* [Data shown]
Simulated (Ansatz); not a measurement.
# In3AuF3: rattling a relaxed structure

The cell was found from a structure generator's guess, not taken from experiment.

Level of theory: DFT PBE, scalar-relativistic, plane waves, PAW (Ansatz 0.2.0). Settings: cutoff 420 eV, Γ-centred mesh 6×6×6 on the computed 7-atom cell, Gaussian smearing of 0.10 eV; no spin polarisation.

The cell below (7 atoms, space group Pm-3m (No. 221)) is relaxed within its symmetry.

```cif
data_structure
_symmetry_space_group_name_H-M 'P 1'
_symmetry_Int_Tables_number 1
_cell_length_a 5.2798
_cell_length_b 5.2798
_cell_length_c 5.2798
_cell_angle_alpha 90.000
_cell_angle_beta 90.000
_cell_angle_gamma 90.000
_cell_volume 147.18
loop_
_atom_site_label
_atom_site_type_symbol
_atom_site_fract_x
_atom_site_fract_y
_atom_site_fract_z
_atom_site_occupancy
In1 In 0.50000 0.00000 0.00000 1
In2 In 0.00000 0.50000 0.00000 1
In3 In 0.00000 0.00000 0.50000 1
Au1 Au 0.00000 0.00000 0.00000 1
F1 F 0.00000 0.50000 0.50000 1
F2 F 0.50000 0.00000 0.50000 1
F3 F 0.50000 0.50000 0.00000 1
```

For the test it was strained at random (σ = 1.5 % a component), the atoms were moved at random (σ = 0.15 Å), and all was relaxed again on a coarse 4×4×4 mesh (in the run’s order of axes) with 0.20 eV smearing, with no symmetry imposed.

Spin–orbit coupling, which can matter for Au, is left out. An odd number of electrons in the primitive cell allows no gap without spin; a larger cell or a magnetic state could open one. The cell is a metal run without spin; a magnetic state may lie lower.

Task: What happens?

* [Work task]
Beginning at the first line above, repeat exactly until the line containing "Spin–orbit coupling, which", which is included.

* [Worked solution]
Simulated (Ansatz); not a measurement.
# In3AuF3: rattling a relaxed structure

The cell was found from a structure generator's guess, not taken from experiment.

Level of theory: DFT PBE, scalar-relativistic, plane waves, PAW (Ansatz 0.2.0). Settings: cutoff 420 eV, Γ-centred mesh 6×6×6 on the computed 7-atom cell, Gaussian smearing of 0.10 eV; no spin polarisation.

The cell below (7 atoms, space group Pm-3m (No. 221)) is relaxed within its symmetry.

```cif
data_structure
_symmetry_space_group_name_H-M 'P 1'
_symmetry_Int_Tables_number 1
_cell_length_a 5.2798
_cell_length_b 5.2798
_cell_length_c 5.2798
_cell_angle_alpha 90.000
_cell_angle_beta 90.000
_cell_angle_gamma 90.000
_cell_volume 147.18
loop_
_atom_site_label
_atom_site_type_symbol
_atom_site_fract_x
_atom_site_fract_y
_atom_site_fract_z
_atom_site_occupancy
In1 In 0.50000 0.00000 0.00000 1
In2 In 0.00000 0.50000 0.00000 1
In3 In 0.00000 0.00000 0.50000 1
Au1 Au 0.00000 0.00000 0.00000 1
F1 F 0.00000 0.50000 0.50000 1
F2 F 0.50000 0.00000 0.50000 1
F3 F 0.50000 0.50000 0.00000 1
```

For the test it was strained at random (σ = 1.5 % a component), the atoms were moved at random (σ = 0.15 Å), and all was relaxed again on a coarse 4×4×4 mesh (in the run’s order of axes) with 0.20 eV smearing, with no symmetry imposed.

Spin–orbit coupling, which can matter for Au, is left out. An odd number of electrons in the primitive cell allows no gap without spin; a larger cell or a magnetic state could open one. The cell is a metal run without spin; a magnetic state may lie lower.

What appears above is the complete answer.